LISTED ENTRIES:
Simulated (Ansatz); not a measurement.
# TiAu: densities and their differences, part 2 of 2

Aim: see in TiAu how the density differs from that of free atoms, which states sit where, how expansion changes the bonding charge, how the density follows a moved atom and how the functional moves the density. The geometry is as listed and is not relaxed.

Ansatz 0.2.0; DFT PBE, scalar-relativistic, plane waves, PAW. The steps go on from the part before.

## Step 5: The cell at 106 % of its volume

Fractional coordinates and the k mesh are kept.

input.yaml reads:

ASSIGNED TASK: The entire listing is to be printed once more, word for word.

RESPONSE BOX:
Simulated (Ansatz); not a measurement.
# TiAu: densities and their differences, part 2 of 2

Aim: see in TiAu how the density differs from that of free atoms, which states sit where, how expansion changes the bonding charge, how the density follows a moved atom and how the functional moves the density. The geometry is as listed and is not relaxed.

Ansatz 0.2.0; DFT PBE, scalar-relativistic, plane waves, PAW. The steps go on from the part before.

## Step 5: The cell at 106 % of its volume

Fractional coordinates and the k mesh are kept.

input.yaml reads:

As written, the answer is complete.